> **EXTRACTED DATA**
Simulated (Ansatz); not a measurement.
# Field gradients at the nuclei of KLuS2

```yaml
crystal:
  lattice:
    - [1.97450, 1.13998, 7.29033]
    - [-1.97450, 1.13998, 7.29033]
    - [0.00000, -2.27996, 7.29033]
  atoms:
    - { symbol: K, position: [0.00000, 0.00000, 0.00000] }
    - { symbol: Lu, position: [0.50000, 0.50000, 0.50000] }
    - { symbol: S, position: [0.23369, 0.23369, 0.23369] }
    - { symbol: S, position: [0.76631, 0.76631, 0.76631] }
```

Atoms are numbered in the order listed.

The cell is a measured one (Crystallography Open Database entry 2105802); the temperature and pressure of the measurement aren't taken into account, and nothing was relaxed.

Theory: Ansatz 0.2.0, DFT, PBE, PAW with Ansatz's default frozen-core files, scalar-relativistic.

> **ASSIGNED TASK**
Return all of the data exactly as it reads.

> **EXERCISE ANSWER**
Simulated (Ansatz); not a measurement.
# Field gradients at the nuclei of KLuS2

```yaml
crystal:
  lattice:
    - [1.97450, 1.13998, 7.29033]
    - [-1.97450, 1.13998, 7.29033]
    - [0.00000, -2.27996, 7.29033]
  atoms:
    - { symbol: K, position: [0.00000, 0.00000, 0.00000] }
    - { symbol: Lu, position: [0.50000, 0.50000, 0.50000] }
    - { symbol: S, position: [0.23369, 0.23369, 0.23369] }
    - { symbol: S, position: [0.76631, 0.76631, 0.76631] }
```

Atoms are numbered in the order listed.

The cell is a measured one (Crystallography Open Database entry 2105802); the temperature and pressure of the measurement aren't taken into account, and nothing was relaxed.

Theory: Ansatz 0.2.0, DFT, PBE, PAW with Ansatz's default frozen-core files, scalar-relativistic.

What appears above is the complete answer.